- **SUPPLIED RECORDS**
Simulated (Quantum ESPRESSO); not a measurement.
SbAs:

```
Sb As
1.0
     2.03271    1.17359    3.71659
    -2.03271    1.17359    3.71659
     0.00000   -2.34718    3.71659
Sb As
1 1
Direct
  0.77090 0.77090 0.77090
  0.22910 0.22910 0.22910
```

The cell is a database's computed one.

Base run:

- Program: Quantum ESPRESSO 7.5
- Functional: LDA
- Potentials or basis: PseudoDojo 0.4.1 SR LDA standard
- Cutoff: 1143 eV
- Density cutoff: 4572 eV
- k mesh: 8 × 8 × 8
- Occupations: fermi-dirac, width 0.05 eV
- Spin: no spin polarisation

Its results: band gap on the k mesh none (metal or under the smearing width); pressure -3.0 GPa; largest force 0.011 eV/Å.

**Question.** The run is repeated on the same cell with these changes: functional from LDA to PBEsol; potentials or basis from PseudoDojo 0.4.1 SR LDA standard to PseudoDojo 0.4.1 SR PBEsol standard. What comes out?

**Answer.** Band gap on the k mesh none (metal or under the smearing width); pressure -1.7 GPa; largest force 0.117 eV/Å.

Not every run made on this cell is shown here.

- **ASSIGNMENT**
What you give back must be the stretch above, starting at the line with "- Spin: no spin polarisation" and ending at the line with "What comes out?", copied exactly.

- **REPLY**
- Spin: no spin polarisation

Its results: band gap on the k mesh none (metal or under the smearing width); pressure -3.0 GPa; largest force 0.011 eV/Å.

**Question.** The run is repeated on the same cell with these changes: functional from LDA to PBEsol; potentials or basis from PseudoDojo 0.4.1 SR LDA standard to PseudoDojo 0.4.1 SR PBEsol standard. What comes out?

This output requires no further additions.